EXERCISE:
Each record should appear again in the response exactly as it does in the original.

DATASET:
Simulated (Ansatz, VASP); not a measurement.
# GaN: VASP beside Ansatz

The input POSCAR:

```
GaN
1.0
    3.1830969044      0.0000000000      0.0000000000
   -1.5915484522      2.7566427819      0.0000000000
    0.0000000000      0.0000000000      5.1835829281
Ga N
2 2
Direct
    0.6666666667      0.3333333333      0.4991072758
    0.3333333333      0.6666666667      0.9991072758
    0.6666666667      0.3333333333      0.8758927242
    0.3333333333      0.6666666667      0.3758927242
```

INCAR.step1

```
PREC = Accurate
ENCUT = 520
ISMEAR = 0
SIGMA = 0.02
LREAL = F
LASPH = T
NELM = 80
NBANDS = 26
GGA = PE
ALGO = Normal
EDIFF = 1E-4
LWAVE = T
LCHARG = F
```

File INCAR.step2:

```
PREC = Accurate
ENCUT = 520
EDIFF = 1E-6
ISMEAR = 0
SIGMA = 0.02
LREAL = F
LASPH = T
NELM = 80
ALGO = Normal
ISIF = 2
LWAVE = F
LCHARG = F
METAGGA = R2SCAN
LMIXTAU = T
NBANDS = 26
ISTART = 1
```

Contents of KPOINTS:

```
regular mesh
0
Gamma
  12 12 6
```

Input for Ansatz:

TASK RESPONSE:
Simulated (Ansatz, VASP); not a measurement.
# GaN: VASP beside Ansatz

The input POSCAR:

```
GaN
1.0
    3.1830969044      0.0000000000      0.0000000000
   -1.5915484522      2.7566427819      0.0000000000
    0.0000000000      0.0000000000      5.1835829281
Ga N
2 2
Direct
    0.6666666667      0.3333333333      0.4991072758
    0.3333333333      0.6666666667      0.9991072758
    0.6666666667      0.3333333333      0.8758927242
    0.3333333333      0.6666666667      0.3758927242
```

INCAR.step1

```
PREC = Accurate
ENCUT = 520
ISMEAR = 0
SIGMA = 0.02
LREAL = F
LASPH = T
NELM = 80
NBANDS = 26
GGA = PE
ALGO = Normal
EDIFF = 1E-4
LWAVE = T
LCHARG = F
```

File INCAR.step2:

```
PREC = Accurate
ENCUT = 520
EDIFF = 1E-6
ISMEAR = 0
SIGMA = 0.02
LREAL = F
LASPH = T
NELM = 80
ALGO = Normal
ISIF = 2
LWAVE = F
LCHARG = F
METAGGA = R2SCAN
LMIXTAU = T
NBANDS = 26
ISTART = 1
```

Contents of KPOINTS:

```
regular mesh
0
Gamma
  12 12 6
```

Input for Ansatz:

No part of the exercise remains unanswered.